• _REQUIREMENT_
Lines outside the range are not wanted. Give again exactly the lines between the line holding "- method: TDDFT" and the line holding "The geometry comes", inclusive, from the listing below.

═══ GIVEN RECORDS

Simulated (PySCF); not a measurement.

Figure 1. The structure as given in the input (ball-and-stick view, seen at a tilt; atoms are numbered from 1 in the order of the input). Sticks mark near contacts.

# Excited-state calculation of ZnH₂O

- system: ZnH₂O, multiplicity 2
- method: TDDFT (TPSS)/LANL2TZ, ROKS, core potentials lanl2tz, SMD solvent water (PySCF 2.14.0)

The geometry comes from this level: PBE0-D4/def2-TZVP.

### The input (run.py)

══════

• _WORKED SOLUTION_
- method: TDDFT (TPSS)/LANL2TZ, ROKS, core potentials lanl2tz, SMD solvent water (PySCF 2.14.0)

The geometry comes from this level: PBE0-D4/def2-TZVP.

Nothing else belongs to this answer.